BRIEF — Stop after the line containing "Estimate the dispersion correction."; retype every line of the data before it exactly, starting from the first.

INFORMATION GIVEN —
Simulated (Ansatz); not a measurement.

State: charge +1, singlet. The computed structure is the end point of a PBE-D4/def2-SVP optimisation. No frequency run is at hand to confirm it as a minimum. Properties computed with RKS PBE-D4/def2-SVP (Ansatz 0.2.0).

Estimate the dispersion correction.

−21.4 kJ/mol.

WORKED SOLUTION —
Simulated (Ansatz); not a measurement.

State: charge +1, singlet. The computed structure is the end point of a PBE-D4/def2-SVP optimisation. No frequency run is at hand to confirm it as a minimum. Properties computed with RKS PBE-D4/def2-SVP (Ansatz 0.2.0).

Estimate the dispersion correction.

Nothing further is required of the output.